Extracted information:
◇ ◇ ◇ ◇

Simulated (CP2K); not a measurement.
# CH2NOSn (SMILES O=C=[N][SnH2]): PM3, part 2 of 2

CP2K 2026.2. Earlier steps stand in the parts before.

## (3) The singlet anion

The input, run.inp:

◇ ◇ ◇ ◇

Assignment: Above are the entries. Output exactly the lines beginning with the line that has "CP2K 2026.2. Earlier" and ending with the line that has "## (3) The singlet anion".

Written response:
CP2K 2026.2. Earlier steps stand in the parts before.

## (3) The singlet anion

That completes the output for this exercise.